# Brief
Of the entries below, restate word for word only the section that runs from the line with "The database entry" to the line with "### 1. Set-up", counting both ends.

# Data for analysis
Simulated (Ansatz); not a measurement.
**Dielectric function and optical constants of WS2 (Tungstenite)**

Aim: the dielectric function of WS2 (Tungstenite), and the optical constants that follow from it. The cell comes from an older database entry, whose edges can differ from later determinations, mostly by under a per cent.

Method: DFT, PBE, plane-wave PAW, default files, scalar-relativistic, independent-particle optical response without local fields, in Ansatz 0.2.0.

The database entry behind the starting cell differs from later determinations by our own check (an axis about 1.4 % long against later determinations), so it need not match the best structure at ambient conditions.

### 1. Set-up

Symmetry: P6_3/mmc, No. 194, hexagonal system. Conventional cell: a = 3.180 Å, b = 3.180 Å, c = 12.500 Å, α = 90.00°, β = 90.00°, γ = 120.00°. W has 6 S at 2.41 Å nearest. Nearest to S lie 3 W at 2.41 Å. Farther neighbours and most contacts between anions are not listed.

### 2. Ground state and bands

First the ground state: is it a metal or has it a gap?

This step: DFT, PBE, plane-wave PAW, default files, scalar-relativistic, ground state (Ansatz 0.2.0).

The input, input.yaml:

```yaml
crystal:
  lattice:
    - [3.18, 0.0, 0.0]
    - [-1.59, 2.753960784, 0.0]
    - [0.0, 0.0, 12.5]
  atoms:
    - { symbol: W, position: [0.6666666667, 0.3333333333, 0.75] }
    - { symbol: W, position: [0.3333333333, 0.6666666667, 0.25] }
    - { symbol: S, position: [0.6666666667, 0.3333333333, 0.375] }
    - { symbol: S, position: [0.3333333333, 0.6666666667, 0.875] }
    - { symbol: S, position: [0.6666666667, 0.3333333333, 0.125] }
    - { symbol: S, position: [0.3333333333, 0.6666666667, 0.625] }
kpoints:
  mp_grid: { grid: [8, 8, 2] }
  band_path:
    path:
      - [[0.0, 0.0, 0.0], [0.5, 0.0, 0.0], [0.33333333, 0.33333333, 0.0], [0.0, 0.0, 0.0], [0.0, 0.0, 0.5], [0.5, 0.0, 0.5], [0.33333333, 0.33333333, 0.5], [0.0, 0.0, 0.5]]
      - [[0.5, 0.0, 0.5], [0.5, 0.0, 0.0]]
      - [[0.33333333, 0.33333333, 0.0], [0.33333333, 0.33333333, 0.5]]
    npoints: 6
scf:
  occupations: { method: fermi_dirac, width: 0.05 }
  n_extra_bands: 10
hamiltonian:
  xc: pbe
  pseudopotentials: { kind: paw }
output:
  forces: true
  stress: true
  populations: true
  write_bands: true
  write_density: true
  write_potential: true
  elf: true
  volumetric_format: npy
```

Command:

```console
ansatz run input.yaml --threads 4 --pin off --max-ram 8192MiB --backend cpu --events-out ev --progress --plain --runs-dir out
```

# Reply
The database entry behind the starting cell differs from later determinations by our own check (an axis about 1.4 % long against later determinations), so it need not match the best structure at ambient conditions.

### 1. Set-up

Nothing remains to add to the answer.